BRIEF →
The whole of the data must be transcribed exactly.

-- Opening Marker --
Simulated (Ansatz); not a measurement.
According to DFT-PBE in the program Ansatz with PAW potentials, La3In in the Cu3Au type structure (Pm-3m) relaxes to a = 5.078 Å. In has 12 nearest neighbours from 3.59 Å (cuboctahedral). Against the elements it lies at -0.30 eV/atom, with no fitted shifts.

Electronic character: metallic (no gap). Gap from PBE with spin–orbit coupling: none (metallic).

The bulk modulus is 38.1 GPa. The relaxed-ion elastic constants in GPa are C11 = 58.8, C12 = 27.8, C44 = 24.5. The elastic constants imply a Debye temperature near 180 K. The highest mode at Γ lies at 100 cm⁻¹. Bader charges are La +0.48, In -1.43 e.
-- Closing Marker --

EXERCISE SOLUTION →
Simulated (Ansatz); not a measurement.
According to DFT-PBE in the program Ansatz with PAW potentials, La3In in the Cu3Au type structure (Pm-3m) relaxes to a = 5.078 Å. In has 12 nearest neighbours from 3.59 Å (cuboctahedral). Against the elements it lies at -0.30 eV/atom, with no fitted shifts.

Electronic character: metallic (no gap). Gap from PBE with spin–orbit coupling: none (metallic).

The bulk modulus is 38.1 GPa. The relaxed-ion elastic constants in GPa are C11 = 58.8, C12 = 27.8, C44 = 24.5. The elastic constants imply a Debye temperature near 180 K. The highest mode at Γ lies at 100 cm⁻¹. Bader charges are La +0.48, In -1.43 e.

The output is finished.